## DATASET CONTENT
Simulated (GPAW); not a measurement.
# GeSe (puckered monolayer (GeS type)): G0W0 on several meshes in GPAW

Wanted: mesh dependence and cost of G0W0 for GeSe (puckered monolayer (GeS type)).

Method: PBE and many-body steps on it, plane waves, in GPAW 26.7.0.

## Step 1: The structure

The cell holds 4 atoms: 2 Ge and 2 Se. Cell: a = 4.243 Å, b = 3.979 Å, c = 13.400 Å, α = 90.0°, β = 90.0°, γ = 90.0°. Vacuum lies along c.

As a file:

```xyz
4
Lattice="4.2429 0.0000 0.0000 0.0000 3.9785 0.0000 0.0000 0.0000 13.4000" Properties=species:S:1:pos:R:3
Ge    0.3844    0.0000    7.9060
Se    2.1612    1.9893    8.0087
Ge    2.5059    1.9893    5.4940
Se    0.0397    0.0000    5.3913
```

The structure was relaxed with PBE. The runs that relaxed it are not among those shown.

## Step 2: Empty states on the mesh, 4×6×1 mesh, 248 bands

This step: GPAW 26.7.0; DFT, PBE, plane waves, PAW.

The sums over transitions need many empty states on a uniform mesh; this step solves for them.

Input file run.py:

## ACTIVITY
Send back the lines of the records word for word, from the very first through the line containing "Method: PBE and".

## YOUR SOLUTION
Simulated (GPAW); not a measurement.
# GeSe (puckered monolayer (GeS type)): G0W0 on several meshes in GPAW

Wanted: mesh dependence and cost of G0W0 for GeSe (puckered monolayer (GeS type)).

Method: PBE and many-body steps on it, plane waves, in GPAW 26.7.0.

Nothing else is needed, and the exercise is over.